Assignment - Your output should consist of the data, copied exactly.

======== Supplied data ========

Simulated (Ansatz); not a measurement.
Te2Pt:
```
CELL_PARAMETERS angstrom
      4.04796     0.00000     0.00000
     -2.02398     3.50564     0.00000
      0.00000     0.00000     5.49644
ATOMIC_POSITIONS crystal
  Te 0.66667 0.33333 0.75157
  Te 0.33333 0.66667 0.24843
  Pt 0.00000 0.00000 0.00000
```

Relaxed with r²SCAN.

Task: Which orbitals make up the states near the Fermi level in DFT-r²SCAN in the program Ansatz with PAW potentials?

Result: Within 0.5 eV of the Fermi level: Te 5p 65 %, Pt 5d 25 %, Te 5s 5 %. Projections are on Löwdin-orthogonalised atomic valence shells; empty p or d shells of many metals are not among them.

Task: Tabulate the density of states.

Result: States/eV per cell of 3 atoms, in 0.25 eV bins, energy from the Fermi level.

========

Exercise output -
Simulated (Ansatz); not a measurement.
Te2Pt:
```
CELL_PARAMETERS angstrom
      4.04796     0.00000     0.00000
     -2.02398     3.50564     0.00000
      0.00000     0.00000     5.49644
ATOMIC_POSITIONS crystal
  Te 0.66667 0.33333 0.75157
  Te 0.33333 0.66667 0.24843
  Pt 0.00000 0.00000 0.00000
```

Relaxed with r²SCAN.

Task: Which orbitals make up the states near the Fermi level in DFT-r²SCAN in the program Ansatz with PAW potentials?

Result: Within 0.5 eV of the Fermi level: Te 5p 65 %, Pt 5d 25 %, Te 5s 5 %. Projections are on Löwdin-orthogonalised atomic valence shells; empty p or d shells of many metals are not among them.

Task: Tabulate the density of states.

Result: States/eV per cell of 3 atoms, in 0.25 eV bins, energy from the Fermi level.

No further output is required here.